**WORK ORDER**
Given the entries below, copy each of them out exactly.

**INFORMATION SHOWN**
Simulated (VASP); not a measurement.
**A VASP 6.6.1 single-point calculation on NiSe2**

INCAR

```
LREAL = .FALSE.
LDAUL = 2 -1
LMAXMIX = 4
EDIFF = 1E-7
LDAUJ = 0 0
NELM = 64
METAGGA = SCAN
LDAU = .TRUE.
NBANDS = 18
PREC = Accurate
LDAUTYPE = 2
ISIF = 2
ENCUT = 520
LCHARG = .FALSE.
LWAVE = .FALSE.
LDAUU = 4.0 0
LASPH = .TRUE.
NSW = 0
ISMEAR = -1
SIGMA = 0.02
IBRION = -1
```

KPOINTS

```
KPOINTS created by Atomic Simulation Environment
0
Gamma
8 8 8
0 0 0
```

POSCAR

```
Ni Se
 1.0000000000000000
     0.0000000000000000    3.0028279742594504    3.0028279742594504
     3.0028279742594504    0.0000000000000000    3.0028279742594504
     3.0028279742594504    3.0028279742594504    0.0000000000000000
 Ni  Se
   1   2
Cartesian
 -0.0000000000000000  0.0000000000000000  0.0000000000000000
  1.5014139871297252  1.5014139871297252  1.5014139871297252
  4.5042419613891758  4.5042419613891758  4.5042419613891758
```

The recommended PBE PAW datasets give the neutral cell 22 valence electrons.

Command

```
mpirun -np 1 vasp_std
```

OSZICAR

**EXPECTED ANSWER**
Simulated (VASP); not a measurement.
**A VASP 6.6.1 single-point calculation on NiSe2**

INCAR

```
LREAL = .FALSE.
LDAUL = 2 -1
LMAXMIX = 4
EDIFF = 1E-7
LDAUJ = 0 0
NELM = 64
METAGGA = SCAN
LDAU = .TRUE.
NBANDS = 18
PREC = Accurate
LDAUTYPE = 2
ISIF = 2
ENCUT = 520
LCHARG = .FALSE.
LWAVE = .FALSE.
LDAUU = 4.0 0
LASPH = .TRUE.
NSW = 0
ISMEAR = -1
SIGMA = 0.02
IBRION = -1
```

KPOINTS

```
KPOINTS created by Atomic Simulation Environment
0
Gamma
8 8 8
0 0 0
```

POSCAR

```
Ni Se
 1.0000000000000000
     0.0000000000000000    3.0028279742594504    3.0028279742594504
     3.0028279742594504    0.0000000000000000    3.0028279742594504
     3.0028279742594504    3.0028279742594504    0.0000000000000000
 Ni  Se
   1   2
Cartesian
 -0.0000000000000000  0.0000000000000000  0.0000000000000000
  1.5014139871297252  1.5014139871297252  1.5014139871297252
  4.5042419613891758  4.5042419613891758  4.5042419613891758
```

The recommended PBE PAW datasets give the neutral cell 22 valence electrons.

Command

```
mpirun -np 1 vasp_std
```

OSZICAR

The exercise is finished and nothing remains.